Records shown:

-.-.-

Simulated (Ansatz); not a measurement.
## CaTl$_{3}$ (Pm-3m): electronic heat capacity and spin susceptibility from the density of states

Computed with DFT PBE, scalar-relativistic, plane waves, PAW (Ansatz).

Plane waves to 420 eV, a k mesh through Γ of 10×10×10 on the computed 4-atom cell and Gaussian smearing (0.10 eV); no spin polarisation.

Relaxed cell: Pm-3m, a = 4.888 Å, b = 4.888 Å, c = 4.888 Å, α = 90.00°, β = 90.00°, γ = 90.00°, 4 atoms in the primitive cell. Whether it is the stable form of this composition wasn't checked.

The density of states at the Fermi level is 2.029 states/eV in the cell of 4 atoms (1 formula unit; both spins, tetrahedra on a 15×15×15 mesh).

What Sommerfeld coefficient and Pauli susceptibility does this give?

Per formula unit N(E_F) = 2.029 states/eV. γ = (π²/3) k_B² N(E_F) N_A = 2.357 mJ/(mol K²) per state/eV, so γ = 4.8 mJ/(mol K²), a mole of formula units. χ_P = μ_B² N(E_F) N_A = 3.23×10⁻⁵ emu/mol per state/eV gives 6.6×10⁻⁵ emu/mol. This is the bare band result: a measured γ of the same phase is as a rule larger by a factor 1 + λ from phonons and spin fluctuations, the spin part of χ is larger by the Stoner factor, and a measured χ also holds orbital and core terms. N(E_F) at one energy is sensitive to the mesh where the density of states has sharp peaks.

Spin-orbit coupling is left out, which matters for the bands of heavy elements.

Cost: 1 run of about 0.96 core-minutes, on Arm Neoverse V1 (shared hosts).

-.-.-

Assignment: With nothing left out, copy the data above exactly.

Exercise result:
Simulated (Ansatz); not a measurement.
## CaTl$_{3}$ (Pm-3m): electronic heat capacity and spin susceptibility from the density of states

Computed with DFT PBE, scalar-relativistic, plane waves, PAW (Ansatz).

Plane waves to 420 eV, a k mesh through Γ of 10×10×10 on the computed 4-atom cell and Gaussian smearing (0.10 eV); no spin polarisation.

Relaxed cell: Pm-3m, a = 4.888 Å, b = 4.888 Å, c = 4.888 Å, α = 90.00°, β = 90.00°, γ = 90.00°, 4 atoms in the primitive cell. Whether it is the stable form of this composition wasn't checked.

The density of states at the Fermi level is 2.029 states/eV in the cell of 4 atoms (1 formula unit; both spins, tetrahedra on a 15×15×15 mesh).

What Sommerfeld coefficient and Pauli susceptibility does this give?

Per formula unit N(E_F) = 2.029 states/eV. γ = (π²/3) k_B² N(E_F) N_A = 2.357 mJ/(mol K²) per state/eV, so γ = 4.8 mJ/(mol K²), a mole of formula units. χ_P = μ_B² N(E_F) N_A = 3.23×10⁻⁵ emu/mol per state/eV gives 6.6×10⁻⁵ emu/mol. This is the bare band result: a measured γ of the same phase is as a rule larger by a factor 1 + λ from phonons and spin fluctuations, the spin part of χ is larger by the Stoner factor, and a measured χ also holds orbital and core terms. N(E_F) at one energy is sensitive to the mesh where the density of states has sharp peaks.

Spin-orbit coupling is left out, which matters for the bands of heavy elements.

Cost: 1 run of about 0.96 core-minutes, on Arm Neoverse V1 (shared hosts).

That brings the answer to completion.